## Brief
Return the data given below exactly as it appears.

## Information provided
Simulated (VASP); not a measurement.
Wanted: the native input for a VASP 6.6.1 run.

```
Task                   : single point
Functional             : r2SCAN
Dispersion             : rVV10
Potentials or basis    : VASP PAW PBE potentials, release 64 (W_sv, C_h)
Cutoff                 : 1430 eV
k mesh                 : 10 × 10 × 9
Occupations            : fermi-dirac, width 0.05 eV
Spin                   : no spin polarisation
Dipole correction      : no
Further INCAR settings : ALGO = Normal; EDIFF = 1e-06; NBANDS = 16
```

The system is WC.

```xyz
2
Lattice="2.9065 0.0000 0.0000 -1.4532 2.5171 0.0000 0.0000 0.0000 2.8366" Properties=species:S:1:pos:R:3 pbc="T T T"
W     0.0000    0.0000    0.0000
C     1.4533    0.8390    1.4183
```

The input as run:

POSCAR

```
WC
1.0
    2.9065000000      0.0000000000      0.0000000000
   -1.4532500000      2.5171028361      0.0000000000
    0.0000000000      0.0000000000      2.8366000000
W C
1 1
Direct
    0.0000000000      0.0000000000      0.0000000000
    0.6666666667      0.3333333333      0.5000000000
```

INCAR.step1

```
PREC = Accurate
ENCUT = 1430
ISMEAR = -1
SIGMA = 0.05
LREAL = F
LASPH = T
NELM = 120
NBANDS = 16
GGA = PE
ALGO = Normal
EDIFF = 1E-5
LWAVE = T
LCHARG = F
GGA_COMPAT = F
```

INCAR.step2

## Expected answer
Simulated (VASP); not a measurement.
Wanted: the native input for a VASP 6.6.1 run.

```
Task                   : single point
Functional             : r2SCAN
Dispersion             : rVV10
Potentials or basis    : VASP PAW PBE potentials, release 64 (W_sv, C_h)
Cutoff                 : 1430 eV
k mesh                 : 10 × 10 × 9
Occupations            : fermi-dirac, width 0.05 eV
Spin                   : no spin polarisation
Dipole correction      : no
Further INCAR settings : ALGO = Normal; EDIFF = 1e-06; NBANDS = 16
```

The system is WC.

```xyz
2
Lattice="2.9065 0.0000 0.0000 -1.4532 2.5171 0.0000 0.0000 0.0000 2.8366" Properties=species:S:1:pos:R:3 pbc="T T T"
W     0.0000    0.0000    0.0000
C     1.4533    0.8390    1.4183
```

The input as run:

POSCAR

```
WC
1.0
    2.9065000000      0.0000000000      0.0000000000
   -1.4532500000      2.5171028361      0.0000000000
    0.0000000000      0.0000000000      2.8366000000
W C
1 1
Direct
    0.0000000000      0.0000000000      0.0000000000
    0.6666666667      0.3333333333      0.5000000000
```

INCAR.step1

```
PREC = Accurate
ENCUT = 1430
ISMEAR = -1
SIGMA = 0.05
LREAL = F
LASPH = T
NELM = 120
NBANDS = 16
GGA = PE
ALGO = Normal
EDIFF = 1E-5
LWAVE = T
LCHARG = F
GGA_COMPAT = F
```

INCAR.step2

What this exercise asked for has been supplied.